* [RECORDS SHOWN]:
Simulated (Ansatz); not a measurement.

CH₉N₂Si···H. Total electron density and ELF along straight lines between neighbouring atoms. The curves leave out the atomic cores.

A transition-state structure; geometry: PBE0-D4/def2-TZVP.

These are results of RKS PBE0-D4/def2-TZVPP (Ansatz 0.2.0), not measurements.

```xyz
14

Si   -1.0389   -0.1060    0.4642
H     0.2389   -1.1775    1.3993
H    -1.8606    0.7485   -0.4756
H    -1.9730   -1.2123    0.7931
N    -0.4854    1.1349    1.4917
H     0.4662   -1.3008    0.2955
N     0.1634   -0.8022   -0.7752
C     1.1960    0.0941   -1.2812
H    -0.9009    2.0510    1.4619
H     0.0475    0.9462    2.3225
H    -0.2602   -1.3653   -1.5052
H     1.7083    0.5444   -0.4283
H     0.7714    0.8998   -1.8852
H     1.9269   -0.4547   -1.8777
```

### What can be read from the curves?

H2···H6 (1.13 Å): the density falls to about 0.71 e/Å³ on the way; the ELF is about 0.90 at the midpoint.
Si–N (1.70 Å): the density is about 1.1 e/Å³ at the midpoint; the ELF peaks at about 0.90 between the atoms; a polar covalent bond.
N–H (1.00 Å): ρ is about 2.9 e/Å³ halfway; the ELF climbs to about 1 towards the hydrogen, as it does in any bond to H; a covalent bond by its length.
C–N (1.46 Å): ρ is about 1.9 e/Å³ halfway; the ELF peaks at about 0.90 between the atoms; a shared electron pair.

* [REQUIRED ACTION]:
Word for word, restate the lines of the data above that fall between the line holding "Si–N (1.70 Å): the" and the line holding "N–H (1.00 Å): ρ", inclusive, and no other lines.

* [EXPECTED ANSWER]:
Si–N (1.70 Å): the density is about 1.1 e/Å³ at the midpoint; the ELF peaks at about 0.90 between the atoms; a polar covalent bond.
N–H (1.00 Å): ρ is about 2.9 e/Å³ halfway; the ELF climbs to about 1 towards the hydrogen, as it does in any bond to H; a covalent bond by its length.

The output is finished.